## WORK ITEM
The expected answer holds every line from the first line of the data below through the line containing "Caveats: the cell", exactly as written, and no other line.

## INFORMATION PROVIDED
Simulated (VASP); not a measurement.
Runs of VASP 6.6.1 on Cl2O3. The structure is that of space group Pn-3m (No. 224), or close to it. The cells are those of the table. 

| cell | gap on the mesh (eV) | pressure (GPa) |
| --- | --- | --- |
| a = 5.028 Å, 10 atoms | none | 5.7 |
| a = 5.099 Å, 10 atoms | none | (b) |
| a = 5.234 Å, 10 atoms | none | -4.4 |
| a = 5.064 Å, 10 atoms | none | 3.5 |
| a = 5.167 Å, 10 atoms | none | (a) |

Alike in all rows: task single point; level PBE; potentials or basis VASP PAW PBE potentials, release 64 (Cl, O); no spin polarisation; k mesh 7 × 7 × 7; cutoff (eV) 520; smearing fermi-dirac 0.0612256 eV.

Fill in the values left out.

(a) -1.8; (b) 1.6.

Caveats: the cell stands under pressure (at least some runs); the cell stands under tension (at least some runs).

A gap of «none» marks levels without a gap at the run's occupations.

## REPLY
Simulated (VASP); not a measurement.
Runs of VASP 6.6.1 on Cl2O3. The structure is that of space group Pn-3m (No. 224), or close to it. The cells are those of the table. 

| cell | gap on the mesh (eV) | pressure (GPa) |
| --- | --- | --- |
| a = 5.028 Å, 10 atoms | none | 5.7 |
| a = 5.099 Å, 10 atoms | none | (b) |
| a = 5.234 Å, 10 atoms | none | -4.4 |
| a = 5.064 Å, 10 atoms | none | 3.5 |
| a = 5.167 Å, 10 atoms | none | (a) |

Alike in all rows: task single point; level PBE; potentials or basis VASP PAW PBE potentials, release 64 (Cl, O); no spin polarisation; k mesh 7 × 7 × 7; cutoff (eV) 520; smearing fermi-dirac 0.0612256 eV.

Fill in the values left out.

(a) -1.8; (b) 1.6.

Caveats: the cell stands under pressure (at least some runs); the cell stands under tension (at least some runs).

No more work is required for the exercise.